• Assignment: Starting with the first line of the data that follows, transcribe every line verbatim until the line containing "Result: A metal: bands cross the Fermi level." has been transcribed.

=== Data to examine ===

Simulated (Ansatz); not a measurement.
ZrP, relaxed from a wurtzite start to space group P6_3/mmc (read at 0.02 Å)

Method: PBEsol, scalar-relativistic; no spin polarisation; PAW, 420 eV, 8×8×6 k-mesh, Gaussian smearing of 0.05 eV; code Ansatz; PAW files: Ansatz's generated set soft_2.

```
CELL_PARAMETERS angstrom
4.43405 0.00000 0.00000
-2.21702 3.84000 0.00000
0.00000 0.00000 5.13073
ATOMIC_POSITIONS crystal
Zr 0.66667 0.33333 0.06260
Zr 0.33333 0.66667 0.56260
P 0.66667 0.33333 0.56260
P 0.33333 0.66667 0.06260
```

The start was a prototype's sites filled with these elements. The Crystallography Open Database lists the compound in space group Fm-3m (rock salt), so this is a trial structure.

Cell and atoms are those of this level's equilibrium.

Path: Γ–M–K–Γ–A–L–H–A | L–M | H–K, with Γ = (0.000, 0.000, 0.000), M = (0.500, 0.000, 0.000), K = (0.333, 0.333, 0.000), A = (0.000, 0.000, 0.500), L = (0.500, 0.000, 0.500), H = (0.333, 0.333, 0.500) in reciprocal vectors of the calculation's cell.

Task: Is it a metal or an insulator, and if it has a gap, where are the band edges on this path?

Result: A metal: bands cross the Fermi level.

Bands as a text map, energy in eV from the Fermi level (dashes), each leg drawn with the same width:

===

• Expected answer:
Simulated (Ansatz); not a measurement.
ZrP, relaxed from a wurtzite start to space group P6_3/mmc (read at 0.02 Å)

Method: PBEsol, scalar-relativistic; no spin polarisation; PAW, 420 eV, 8×8×6 k-mesh, Gaussian smearing of 0.05 eV; code Ansatz; PAW files: Ansatz's generated set soft_2.

```
CELL_PARAMETERS angstrom
4.43405 0.00000 0.00000
-2.21702 3.84000 0.00000
0.00000 0.00000 5.13073
ATOMIC_POSITIONS crystal
Zr 0.66667 0.33333 0.06260
Zr 0.33333 0.66667 0.56260
P 0.66667 0.33333 0.56260
P 0.33333 0.66667 0.06260
```

The start was a prototype's sites filled with these elements. The Crystallography Open Database lists the compound in space group Fm-3m (rock salt), so this is a trial structure.

Cell and atoms are those of this level's equilibrium.

Path: Γ–M–K–Γ–A–L–H–A | L–M | H–K, with Γ = (0.000, 0.000, 0.000), M = (0.500, 0.000, 0.000), K = (0.333, 0.333, 0.000), A = (0.000, 0.000, 0.500), L = (0.500, 0.000, 0.500), H = (0.333, 0.333, 0.500) in reciprocal vectors of the calculation's cell.

Task: Is it a metal or an insulator, and if it has a gap, where are the band edges on this path?

Result: A metal: bands cross the Fermi level.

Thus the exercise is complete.